..............................

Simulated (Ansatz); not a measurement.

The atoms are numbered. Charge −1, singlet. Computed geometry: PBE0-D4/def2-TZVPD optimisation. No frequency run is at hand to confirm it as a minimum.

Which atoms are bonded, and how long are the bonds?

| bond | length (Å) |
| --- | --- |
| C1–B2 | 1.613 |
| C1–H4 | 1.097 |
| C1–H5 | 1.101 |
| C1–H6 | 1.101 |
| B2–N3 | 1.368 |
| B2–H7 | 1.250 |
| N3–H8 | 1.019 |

..............................

→ Brief: Extract the lines of the preceding material that run from the line with "The atoms are" through the line with "B2–H7 | 1.250 |", inclusive, reproducing them exactly and adding nothing.

→ Response area:
The atoms are numbered. Charge −1, singlet. Computed geometry: PBE0-D4/def2-TZVPD optimisation. No frequency run is at hand to confirm it as a minimum.

Which atoms are bonded, and how long are the bonds?

| bond | length (Å) |
| --- | --- |
| C1–B2 | 1.613 |
| C1–H4 | 1.097 |
| C1–H5 | 1.101 |
| C1–H6 | 1.101 |
| B2–N3 | 1.368 |
| B2–H7 | 1.250 |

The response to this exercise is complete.